### EXERCISE
Everything from the first line of the material below through the line containing "These are results" is to be printed exactly, and nothing more.

### RECORDED INFORMATION
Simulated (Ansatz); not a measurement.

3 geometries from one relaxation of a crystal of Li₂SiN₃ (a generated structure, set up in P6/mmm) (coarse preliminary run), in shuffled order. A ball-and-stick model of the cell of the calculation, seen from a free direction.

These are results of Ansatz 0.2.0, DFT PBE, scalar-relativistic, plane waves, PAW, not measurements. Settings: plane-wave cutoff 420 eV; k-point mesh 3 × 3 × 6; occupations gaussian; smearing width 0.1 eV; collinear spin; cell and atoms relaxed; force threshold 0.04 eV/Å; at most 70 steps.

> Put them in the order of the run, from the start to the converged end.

### ANSWER BOX
Simulated (Ansatz); not a measurement.

3 geometries from one relaxation of a crystal of Li₂SiN₃ (a generated structure, set up in P6/mmm) (coarse preliminary run), in shuffled order. A ball-and-stick model of the cell of the calculation, seen from a free direction.

These are results of Ansatz 0.2.0, DFT PBE, scalar-relativistic, plane waves, PAW, not measurements. Settings: plane-wave cutoff 420 eV; k-point mesh 3 × 3 × 6; occupations gaussian; smearing width 0.1 eV; collinear spin; cell and atoms relaxed; force threshold 0.04 eV/Å; at most 70 steps.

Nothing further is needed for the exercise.